Up to and including the line with "S 3 | 5.42 |", please set down the entries below exactly, starting from the first line.

- _SUPPLIED INFORMATION_
[Start of Attachment]

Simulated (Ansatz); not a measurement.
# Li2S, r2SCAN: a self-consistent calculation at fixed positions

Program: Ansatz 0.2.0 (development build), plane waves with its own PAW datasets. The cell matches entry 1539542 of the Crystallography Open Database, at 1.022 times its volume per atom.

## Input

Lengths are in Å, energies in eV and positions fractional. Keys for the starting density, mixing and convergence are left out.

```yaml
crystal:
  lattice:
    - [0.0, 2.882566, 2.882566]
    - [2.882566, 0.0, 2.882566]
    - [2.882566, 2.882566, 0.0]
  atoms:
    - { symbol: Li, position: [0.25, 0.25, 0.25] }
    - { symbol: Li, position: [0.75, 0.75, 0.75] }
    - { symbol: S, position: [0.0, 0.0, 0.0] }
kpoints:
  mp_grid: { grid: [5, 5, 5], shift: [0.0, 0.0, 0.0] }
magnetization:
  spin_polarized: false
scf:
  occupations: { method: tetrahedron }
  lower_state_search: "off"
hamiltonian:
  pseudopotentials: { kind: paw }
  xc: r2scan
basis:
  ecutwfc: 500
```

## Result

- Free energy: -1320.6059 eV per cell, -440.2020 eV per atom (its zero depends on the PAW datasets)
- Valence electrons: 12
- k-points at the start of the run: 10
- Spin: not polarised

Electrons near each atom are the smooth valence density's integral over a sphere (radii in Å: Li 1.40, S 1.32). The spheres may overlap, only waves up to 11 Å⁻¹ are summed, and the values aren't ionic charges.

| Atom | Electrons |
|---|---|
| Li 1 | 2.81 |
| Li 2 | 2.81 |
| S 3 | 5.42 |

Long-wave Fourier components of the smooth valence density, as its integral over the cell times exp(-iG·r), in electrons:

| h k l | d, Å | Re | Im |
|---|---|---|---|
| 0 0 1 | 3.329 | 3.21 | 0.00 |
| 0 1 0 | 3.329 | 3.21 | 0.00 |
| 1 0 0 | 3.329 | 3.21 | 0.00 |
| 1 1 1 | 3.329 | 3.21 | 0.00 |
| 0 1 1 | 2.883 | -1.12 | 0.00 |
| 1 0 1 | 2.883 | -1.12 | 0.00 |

[End of Attachment]

- _RESPONSE BOX_
Simulated (Ansatz); not a measurement.
# Li2S, r2SCAN: a self-consistent calculation at fixed positions

Program: Ansatz 0.2.0 (development build), plane waves with its own PAW datasets. The cell matches entry 1539542 of the Crystallography Open Database, at 1.022 times its volume per atom.

## Input

Lengths are in Å, energies in eV and positions fractional. Keys for the starting density, mixing and convergence are left out.

```yaml
crystal:
  lattice:
    - [0.0, 2.882566, 2.882566]
    - [2.882566, 0.0, 2.882566]
    - [2.882566, 2.882566, 0.0]
  atoms:
    - { symbol: Li, position: [0.25, 0.25, 0.25] }
    - { symbol: Li, position: [0.75, 0.75, 0.75] }
    - { symbol: S, position: [0.0, 0.0, 0.0] }
kpoints:
  mp_grid: { grid: [5, 5, 5], shift: [0.0, 0.0, 0.0] }
magnetization:
  spin_polarized: false
scf:
  occupations: { method: tetrahedron }
  lower_state_search: "off"
hamiltonian:
  pseudopotentials: { kind: paw }
  xc: r2scan
basis:
  ecutwfc: 500
```

## Result

- Free energy: -1320.6059 eV per cell, -440.2020 eV per atom (its zero depends on the PAW datasets)
- Valence electrons: 12
- k-points at the start of the run: 10
- Spin: not polarised

Electrons near each atom are the smooth valence density's integral over a sphere (radii in Å: Li 1.40, S 1.32). The spheres may overlap, only waves up to 11 Å⁻¹ are summed, and the values aren't ionic charges.

| Atom | Electrons |
|---|---|
| Li 1 | 2.81 |
| Li 2 | 2.81 |
| S 3 | 5.42 |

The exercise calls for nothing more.